» Work item
What's wanted is the full listing, reproduced exactly.

» The data
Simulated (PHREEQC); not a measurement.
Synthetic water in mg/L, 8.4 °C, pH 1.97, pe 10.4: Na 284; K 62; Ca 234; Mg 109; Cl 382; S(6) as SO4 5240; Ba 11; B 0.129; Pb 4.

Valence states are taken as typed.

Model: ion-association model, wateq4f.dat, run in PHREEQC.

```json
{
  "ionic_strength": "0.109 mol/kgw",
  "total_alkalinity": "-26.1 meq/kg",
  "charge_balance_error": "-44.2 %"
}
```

» Answer area
Simulated (PHREEQC); not a measurement.
Synthetic water in mg/L, 8.4 °C, pH 1.97, pe 10.4: Na 284; K 62; Ca 234; Mg 109; Cl 382; S(6) as SO4 5240; Ba 11; B 0.129; Pb 4.

Valence states are taken as typed.

Model: ion-association model, wateq4f.dat, run in PHREEQC.

```json
{
  "ionic_strength": "0.109 mol/kgw",
  "total_alkalinity": "-26.1 meq/kg",
  "charge_balance_error": "-44.2 %"
}
```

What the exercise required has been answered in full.